**ASSIGNMENT:** In the listing below, find the line with "A calculation with", then repeat exactly every line from the top through that one.

○ ○ ○ ○ ○

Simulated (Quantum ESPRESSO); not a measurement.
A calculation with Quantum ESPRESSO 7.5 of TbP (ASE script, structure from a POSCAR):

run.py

○ ○ ○ ○ ○

**WRITTEN SOLUTION:**
Simulated (Quantum ESPRESSO); not a measurement.
A calculation with Quantum ESPRESSO 7.5 of TbP (ASE script, structure from a POSCAR):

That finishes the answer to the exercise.